•••••
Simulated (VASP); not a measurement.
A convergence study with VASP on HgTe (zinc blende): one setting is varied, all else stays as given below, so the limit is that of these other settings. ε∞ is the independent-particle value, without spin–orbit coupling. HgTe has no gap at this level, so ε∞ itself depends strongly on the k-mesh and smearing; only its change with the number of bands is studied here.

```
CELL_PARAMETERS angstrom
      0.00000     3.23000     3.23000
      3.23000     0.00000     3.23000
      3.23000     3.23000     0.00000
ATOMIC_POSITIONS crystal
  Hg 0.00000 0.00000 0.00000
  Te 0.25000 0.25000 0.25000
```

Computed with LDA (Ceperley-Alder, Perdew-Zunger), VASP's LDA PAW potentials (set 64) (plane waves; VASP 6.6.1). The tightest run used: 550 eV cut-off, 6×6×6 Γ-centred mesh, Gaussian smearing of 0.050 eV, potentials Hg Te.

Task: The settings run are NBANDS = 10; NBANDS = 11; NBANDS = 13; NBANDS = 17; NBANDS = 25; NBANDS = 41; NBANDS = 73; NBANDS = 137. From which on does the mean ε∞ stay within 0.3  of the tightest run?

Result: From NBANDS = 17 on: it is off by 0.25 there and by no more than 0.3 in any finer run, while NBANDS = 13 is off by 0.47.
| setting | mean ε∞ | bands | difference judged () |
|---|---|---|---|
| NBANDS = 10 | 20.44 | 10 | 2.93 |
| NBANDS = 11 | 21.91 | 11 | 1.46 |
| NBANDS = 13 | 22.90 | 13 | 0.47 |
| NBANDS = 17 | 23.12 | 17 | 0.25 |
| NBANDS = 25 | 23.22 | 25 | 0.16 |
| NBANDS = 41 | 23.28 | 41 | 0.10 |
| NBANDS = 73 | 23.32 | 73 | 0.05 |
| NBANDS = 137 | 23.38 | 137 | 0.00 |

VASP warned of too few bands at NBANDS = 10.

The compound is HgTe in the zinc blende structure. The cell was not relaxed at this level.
•••••

-- Required action --
Everything from the first line of the records through the line containing "VASP warned of too few bands at NBANDS = 10." is to be set down exactly, while later lines are left out.

-- Reply --
Simulated (VASP); not a measurement.
A convergence study with VASP on HgTe (zinc blende): one setting is varied, all else stays as given below, so the limit is that of these other settings. ε∞ is the independent-particle value, without spin–orbit coupling. HgTe has no gap at this level, so ε∞ itself depends strongly on the k-mesh and smearing; only its change with the number of bands is studied here.

```
CELL_PARAMETERS angstrom
      0.00000     3.23000     3.23000
      3.23000     0.00000     3.23000
      3.23000     3.23000     0.00000
ATOMIC_POSITIONS crystal
  Hg 0.00000 0.00000 0.00000
  Te 0.25000 0.25000 0.25000
```

Computed with LDA (Ceperley-Alder, Perdew-Zunger), VASP's LDA PAW potentials (set 64) (plane waves; VASP 6.6.1). The tightest run used: 550 eV cut-off, 6×6×6 Γ-centred mesh, Gaussian smearing of 0.050 eV, potentials Hg Te.

Task: The settings run are NBANDS = 10; NBANDS = 11; NBANDS = 13; NBANDS = 17; NBANDS = 25; NBANDS = 41; NBANDS = 73; NBANDS = 137. From which on does the mean ε∞ stay within 0.3  of the tightest run?

Result: From NBANDS = 17 on: it is off by 0.25 there and by no more than 0.3 in any finer run, while NBANDS = 13 is off by 0.47.
| setting | mean ε∞ | bands | difference judged () |
|---|---|---|---|
| NBANDS = 10 | 20.44 | 10 | 2.93 |
| NBANDS = 11 | 21.91 | 11 | 1.46 |
| NBANDS = 13 | 22.90 | 13 | 0.47 |
| NBANDS = 17 | 23.12 | 17 | 0.25 |
| NBANDS = 25 | 23.22 | 25 | 0.16 |
| NBANDS = 41 | 23.28 | 41 | 0.10 |
| NBANDS = 73 | 23.32 | 73 | 0.05 |
| NBANDS = 137 | 23.38 | 137 | 0.00 |

VASP warned of too few bands at NBANDS = 10.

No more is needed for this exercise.